■ **Activity**: You are asked to write out the full listing exactly as it stands.

☆ ☆ ☆ ☆

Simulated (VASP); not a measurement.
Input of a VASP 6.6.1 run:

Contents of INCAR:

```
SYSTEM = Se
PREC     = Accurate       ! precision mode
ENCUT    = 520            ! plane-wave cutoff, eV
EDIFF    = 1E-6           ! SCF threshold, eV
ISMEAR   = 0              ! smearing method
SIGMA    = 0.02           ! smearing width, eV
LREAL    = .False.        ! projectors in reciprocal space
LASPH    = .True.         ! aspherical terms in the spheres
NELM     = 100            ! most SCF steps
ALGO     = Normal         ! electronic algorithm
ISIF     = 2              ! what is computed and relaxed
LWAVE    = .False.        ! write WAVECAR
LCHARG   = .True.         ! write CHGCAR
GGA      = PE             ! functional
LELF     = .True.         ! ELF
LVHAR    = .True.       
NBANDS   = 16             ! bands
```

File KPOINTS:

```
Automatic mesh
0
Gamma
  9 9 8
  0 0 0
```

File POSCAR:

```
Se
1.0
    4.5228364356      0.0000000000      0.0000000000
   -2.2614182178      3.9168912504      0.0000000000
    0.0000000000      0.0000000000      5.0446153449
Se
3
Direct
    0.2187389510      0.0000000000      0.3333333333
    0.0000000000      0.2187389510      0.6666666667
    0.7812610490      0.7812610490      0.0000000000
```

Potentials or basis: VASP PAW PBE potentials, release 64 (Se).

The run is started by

☆ ☆ ☆ ☆

■ **Task solution**:
Simulated (VASP); not a measurement.
Input of a VASP 6.6.1 run:

Contents of INCAR:

```
SYSTEM = Se
PREC     = Accurate       ! precision mode
ENCUT    = 520            ! plane-wave cutoff, eV
EDIFF    = 1E-6           ! SCF threshold, eV
ISMEAR   = 0              ! smearing method
SIGMA    = 0.02           ! smearing width, eV
LREAL    = .False.        ! projectors in reciprocal space
LASPH    = .True.         ! aspherical terms in the spheres
NELM     = 100            ! most SCF steps
ALGO     = Normal         ! electronic algorithm
ISIF     = 2              ! what is computed and relaxed
LWAVE    = .False.        ! write WAVECAR
LCHARG   = .True.         ! write CHGCAR
GGA      = PE             ! functional
LELF     = .True.         ! ELF
LVHAR    = .True.       
NBANDS   = 16             ! bands
```

File KPOINTS:

```
Automatic mesh
0
Gamma
  9 9 8
  0 0 0
```

File POSCAR:

```
Se
1.0
    4.5228364356      0.0000000000      0.0000000000
   -2.2614182178      3.9168912504      0.0000000000
    0.0000000000      0.0000000000      5.0446153449
Se
3
Direct
    0.2187389510      0.0000000000      0.3333333333
    0.0000000000      0.2187389510      0.6666666667
    0.7812610490      0.7812610490      0.0000000000
```

Potentials or basis: VASP PAW PBE potentials, release 64 (Se).

The run is started by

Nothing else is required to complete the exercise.